■ MATERIAL SUPPLIED
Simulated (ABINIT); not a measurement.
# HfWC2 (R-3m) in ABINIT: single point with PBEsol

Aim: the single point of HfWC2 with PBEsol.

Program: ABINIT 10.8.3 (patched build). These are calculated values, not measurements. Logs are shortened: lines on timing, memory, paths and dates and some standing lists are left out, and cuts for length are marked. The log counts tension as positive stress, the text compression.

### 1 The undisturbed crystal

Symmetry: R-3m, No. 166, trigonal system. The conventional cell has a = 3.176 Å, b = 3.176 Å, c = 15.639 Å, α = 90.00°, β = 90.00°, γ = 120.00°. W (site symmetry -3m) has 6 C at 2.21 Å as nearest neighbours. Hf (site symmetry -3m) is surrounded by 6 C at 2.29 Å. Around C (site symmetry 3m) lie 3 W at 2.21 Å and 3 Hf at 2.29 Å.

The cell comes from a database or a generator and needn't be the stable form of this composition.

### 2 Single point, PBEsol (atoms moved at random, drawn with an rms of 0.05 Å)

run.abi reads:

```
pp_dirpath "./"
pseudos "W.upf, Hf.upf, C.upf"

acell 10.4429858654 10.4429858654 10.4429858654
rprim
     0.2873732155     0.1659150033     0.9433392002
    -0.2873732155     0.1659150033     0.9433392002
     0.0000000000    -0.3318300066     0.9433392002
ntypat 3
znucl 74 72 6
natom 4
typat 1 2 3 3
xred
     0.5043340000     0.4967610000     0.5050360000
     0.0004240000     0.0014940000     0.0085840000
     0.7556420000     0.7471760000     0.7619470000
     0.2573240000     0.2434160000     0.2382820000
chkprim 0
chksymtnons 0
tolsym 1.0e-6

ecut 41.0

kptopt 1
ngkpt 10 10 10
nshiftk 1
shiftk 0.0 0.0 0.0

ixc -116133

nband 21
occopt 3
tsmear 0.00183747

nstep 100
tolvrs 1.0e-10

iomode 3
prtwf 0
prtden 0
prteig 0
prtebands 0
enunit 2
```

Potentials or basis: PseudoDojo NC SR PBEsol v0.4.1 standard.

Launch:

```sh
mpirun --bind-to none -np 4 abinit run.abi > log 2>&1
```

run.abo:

■ ACTION ITEM
In the entries above, find the line holding "Symmetry: R-3m, No." and the line holding "The cell comes"; print both of them and every line between, exactly, and nothing else.

■ ANSWER BOX
Symmetry: R-3m, No. 166, trigonal system. The conventional cell has a = 3.176 Å, b = 3.176 Å, c = 15.639 Å, α = 90.00°, β = 90.00°, γ = 120.00°. W (site symmetry -3m) has 6 C at 2.21 Å as nearest neighbours. Hf (site symmetry -3m) is surrounded by 6 C at 2.29 Å. Around C (site symmetry 3m) lie 3 W at 2.21 Å and 3 Hf at 2.29 Å.

The cell comes from a database or a generator and needn't be the stable form of this composition.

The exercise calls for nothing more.